WORK ORDER: Give again only those lines from the start of the entries through the line holding "## Sensitivity of", leaving them as they are.

STORED DATA:
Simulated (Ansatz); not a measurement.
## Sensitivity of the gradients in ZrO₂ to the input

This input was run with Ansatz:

WRITTEN REPLY:
Simulated (Ansatz); not a measurement.
## Sensitivity of the gradients in ZrO₂ to the input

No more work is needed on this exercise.